◆ Brief ◆
Your answer must be an exact copy of every record.

☆ ☆ ☆ ☆
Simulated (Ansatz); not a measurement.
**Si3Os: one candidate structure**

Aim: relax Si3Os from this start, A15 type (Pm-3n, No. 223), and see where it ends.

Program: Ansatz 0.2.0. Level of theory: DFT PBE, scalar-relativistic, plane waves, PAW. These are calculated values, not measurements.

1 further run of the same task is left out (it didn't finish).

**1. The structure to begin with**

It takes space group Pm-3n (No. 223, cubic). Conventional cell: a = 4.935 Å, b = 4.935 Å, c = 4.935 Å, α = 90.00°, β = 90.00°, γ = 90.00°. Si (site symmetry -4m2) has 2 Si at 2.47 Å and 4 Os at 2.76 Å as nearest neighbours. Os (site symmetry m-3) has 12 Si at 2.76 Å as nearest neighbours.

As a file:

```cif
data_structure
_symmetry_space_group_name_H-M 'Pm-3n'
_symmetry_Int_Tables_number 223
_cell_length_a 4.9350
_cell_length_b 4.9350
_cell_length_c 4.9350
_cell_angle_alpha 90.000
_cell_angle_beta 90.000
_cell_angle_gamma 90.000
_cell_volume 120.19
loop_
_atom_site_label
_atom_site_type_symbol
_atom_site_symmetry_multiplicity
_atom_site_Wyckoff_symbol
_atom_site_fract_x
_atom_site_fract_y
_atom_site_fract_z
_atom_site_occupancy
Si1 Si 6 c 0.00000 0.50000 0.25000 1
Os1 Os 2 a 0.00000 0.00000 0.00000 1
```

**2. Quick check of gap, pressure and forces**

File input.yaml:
☆ ☆ ☆ ☆

◆ Answer space ◆
Simulated (Ansatz); not a measurement.
**Si3Os: one candidate structure**

Aim: relax Si3Os from this start, A15 type (Pm-3n, No. 223), and see where it ends.

Program: Ansatz 0.2.0. Level of theory: DFT PBE, scalar-relativistic, plane waves, PAW. These are calculated values, not measurements.

1 further run of the same task is left out (it didn't finish).

**1. The structure to begin with**

It takes space group Pm-3n (No. 223, cubic). Conventional cell: a = 4.935 Å, b = 4.935 Å, c = 4.935 Å, α = 90.00°, β = 90.00°, γ = 90.00°. Si (site symmetry -4m2) has 2 Si at 2.47 Å and 4 Os at 2.76 Å as nearest neighbours. Os (site symmetry m-3) has 12 Si at 2.76 Å as nearest neighbours.

As a file:

```cif
data_structure
_symmetry_space_group_name_H-M 'Pm-3n'
_symmetry_Int_Tables_number 223
_cell_length_a 4.9350
_cell_length_b 4.9350
_cell_length_c 4.9350
_cell_angle_alpha 90.000
_cell_angle_beta 90.000
_cell_angle_gamma 90.000
_cell_volume 120.19
loop_
_atom_site_label
_atom_site_type_symbol
_atom_site_symmetry_multiplicity
_atom_site_Wyckoff_symbol
_atom_site_fract_x
_atom_site_fract_y
_atom_site_fract_z
_atom_site_occupancy
Si1 Si 6 c 0.00000 0.50000 0.25000 1
Os1 Os 2 a 0.00000 0.00000 0.00000 1
```

**2. Quick check of gap, pressure and forces**

File input.yaml:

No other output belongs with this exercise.